Dataset records Block Start
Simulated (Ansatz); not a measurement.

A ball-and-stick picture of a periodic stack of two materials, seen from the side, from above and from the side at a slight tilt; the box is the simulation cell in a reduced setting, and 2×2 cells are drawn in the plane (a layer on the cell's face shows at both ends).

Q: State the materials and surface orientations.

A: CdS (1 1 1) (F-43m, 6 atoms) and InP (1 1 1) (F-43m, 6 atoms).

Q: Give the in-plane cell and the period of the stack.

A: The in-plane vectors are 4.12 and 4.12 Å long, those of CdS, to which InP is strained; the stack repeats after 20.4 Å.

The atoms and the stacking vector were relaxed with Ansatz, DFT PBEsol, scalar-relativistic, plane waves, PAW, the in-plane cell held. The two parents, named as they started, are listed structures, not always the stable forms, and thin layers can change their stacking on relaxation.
Dataset records Block End

**Work order**: Could you restate word for word the lines above, from the one that contains "A: CdS (1 1" through the one that contains "A: The in-plane", and no others?

**Exercise solution**:
A: CdS (1 1 1) (F-43m, 6 atoms) and InP (1 1 1) (F-43m, 6 atoms).

Q: Give the in-plane cell and the period of the stack.

A: The in-plane vectors are 4.12 and 4.12 Å long, those of CdS, to which InP is strained; the stack repeats after 20.4 Å.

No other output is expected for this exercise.